§ **Work item**
Nothing in the data may be changed; retype all of it.

§ **Entries supplied**
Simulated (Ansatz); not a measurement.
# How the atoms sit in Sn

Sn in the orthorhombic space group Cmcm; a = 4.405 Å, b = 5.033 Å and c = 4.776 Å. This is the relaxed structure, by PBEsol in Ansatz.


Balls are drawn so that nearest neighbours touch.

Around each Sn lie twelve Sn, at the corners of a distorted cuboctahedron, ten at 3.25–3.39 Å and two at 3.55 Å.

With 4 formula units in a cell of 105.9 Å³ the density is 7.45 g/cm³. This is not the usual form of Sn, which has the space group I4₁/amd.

§ **Task result**
Simulated (Ansatz); not a measurement.
# How the atoms sit in Sn

Sn in the orthorhombic space group Cmcm; a = 4.405 Å, b = 5.033 Å and c = 4.776 Å. This is the relaxed structure, by PBEsol in Ansatz.


Balls are drawn so that nearest neighbours touch.

Around each Sn lie twelve Sn, at the corners of a distorted cuboctahedron, ten at 3.25–3.39 Å and two at 3.55 Å.

With 4 formula units in a cell of 105.9 Å³ the density is 7.45 g/cm³. This is not the usual form of Sn, which has the space group I4₁/amd.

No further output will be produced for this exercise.